= = = = = = =

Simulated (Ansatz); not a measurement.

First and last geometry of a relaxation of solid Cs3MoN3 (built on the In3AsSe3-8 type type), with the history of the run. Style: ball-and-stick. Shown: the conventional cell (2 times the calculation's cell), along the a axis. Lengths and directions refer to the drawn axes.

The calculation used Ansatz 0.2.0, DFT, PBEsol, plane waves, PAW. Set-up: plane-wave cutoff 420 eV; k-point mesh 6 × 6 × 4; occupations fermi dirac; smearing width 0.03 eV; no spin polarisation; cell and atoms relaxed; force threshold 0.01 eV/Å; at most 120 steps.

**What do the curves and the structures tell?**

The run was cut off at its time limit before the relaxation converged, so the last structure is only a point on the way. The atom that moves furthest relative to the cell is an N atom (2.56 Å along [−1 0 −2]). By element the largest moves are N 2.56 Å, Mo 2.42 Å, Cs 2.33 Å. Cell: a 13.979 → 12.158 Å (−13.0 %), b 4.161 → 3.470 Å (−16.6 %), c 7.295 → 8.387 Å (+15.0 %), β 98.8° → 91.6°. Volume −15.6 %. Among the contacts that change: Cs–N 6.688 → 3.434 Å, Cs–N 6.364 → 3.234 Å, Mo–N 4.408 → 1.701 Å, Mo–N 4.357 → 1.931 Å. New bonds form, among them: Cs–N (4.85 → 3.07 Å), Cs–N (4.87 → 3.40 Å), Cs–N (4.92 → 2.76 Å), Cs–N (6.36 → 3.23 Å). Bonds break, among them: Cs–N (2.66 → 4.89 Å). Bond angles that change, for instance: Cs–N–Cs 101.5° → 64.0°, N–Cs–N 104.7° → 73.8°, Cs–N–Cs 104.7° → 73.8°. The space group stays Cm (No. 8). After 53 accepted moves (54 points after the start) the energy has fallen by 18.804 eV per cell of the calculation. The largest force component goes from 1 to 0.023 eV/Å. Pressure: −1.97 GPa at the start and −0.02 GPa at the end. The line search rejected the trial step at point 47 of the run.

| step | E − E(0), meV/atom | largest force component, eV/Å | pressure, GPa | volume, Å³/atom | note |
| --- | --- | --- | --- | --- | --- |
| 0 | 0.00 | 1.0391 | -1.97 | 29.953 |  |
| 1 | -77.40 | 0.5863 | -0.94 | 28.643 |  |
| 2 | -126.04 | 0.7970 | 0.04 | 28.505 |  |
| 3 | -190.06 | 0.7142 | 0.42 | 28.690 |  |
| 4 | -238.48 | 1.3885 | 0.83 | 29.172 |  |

= = = = = = =

- BRIEF
Could you write out exactly the lines above, starting at the first one and ending with the line that has "First and last"?

- SOLUTION
Simulated (Ansatz); not a measurement.

First and last geometry of a relaxation of solid Cs3MoN3 (built on the In3AsSe3-8 type type), with the history of the run. Style: ball-and-stick. Shown: the conventional cell (2 times the calculation's cell), along the a axis. Lengths and directions refer to the drawn axes.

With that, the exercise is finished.